PROVIDED MATERIAL >>
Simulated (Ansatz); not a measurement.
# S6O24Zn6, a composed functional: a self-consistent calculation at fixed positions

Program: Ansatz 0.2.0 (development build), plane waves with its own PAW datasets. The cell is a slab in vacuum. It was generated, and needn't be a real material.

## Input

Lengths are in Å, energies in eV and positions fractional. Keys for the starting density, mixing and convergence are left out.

EXERCISE >>
Print every entry exactly.

EXERCISE RESPONSE >>
Simulated (Ansatz); not a measurement.
# S6O24Zn6, a composed functional: a self-consistent calculation at fixed positions

Program: Ansatz 0.2.0 (development build), plane waves with its own PAW datasets. The cell is a slab in vacuum. It was generated, and needn't be a real material.

## Input

Lengths are in Å, energies in eV and positions fractional. Keys for the starting density, mixing and convergence are left out.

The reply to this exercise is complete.